Only the lines from the top of the material through the line containing "This step: DFT, RPBE, plane-wave" should be restated, each one exactly.

[[ DATA PROVIDED, beginning ]]
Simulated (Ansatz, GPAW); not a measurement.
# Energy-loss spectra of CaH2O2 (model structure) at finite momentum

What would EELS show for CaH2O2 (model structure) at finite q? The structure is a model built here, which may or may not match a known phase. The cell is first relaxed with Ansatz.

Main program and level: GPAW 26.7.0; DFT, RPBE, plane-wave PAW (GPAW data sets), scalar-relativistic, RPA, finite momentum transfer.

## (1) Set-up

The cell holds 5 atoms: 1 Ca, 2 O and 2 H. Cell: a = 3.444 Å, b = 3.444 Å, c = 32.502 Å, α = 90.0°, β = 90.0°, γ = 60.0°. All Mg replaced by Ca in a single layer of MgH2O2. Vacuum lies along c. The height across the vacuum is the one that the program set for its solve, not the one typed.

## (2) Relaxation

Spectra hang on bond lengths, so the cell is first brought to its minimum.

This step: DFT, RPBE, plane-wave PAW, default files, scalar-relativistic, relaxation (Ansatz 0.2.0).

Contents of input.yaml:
[[ DATA PROVIDED, end ]]

§ EXERCISE RESULT:
Simulated (Ansatz, GPAW); not a measurement.
# Energy-loss spectra of CaH2O2 (model structure) at finite momentum

What would EELS show for CaH2O2 (model structure) at finite q? The structure is a model built here, which may or may not match a known phase. The cell is first relaxed with Ansatz.

Main program and level: GPAW 26.7.0; DFT, RPBE, plane-wave PAW (GPAW data sets), scalar-relativistic, RPA, finite momentum transfer.

## (1) Set-up

The cell holds 5 atoms: 1 Ca, 2 O and 2 H. Cell: a = 3.444 Å, b = 3.444 Å, c = 32.502 Å, α = 90.0°, β = 90.0°, γ = 60.0°. All Mg replaced by Ca in a single layer of MgH2O2. Vacuum lies along c. The height across the vacuum is the one that the program set for its solve, not the one typed.

## (2) Relaxation

Spectra hang on bond lengths, so the cell is first brought to its minimum.

This step: DFT, RPBE, plane-wave PAW, default files, scalar-relativistic, relaxation (Ansatz 0.2.0).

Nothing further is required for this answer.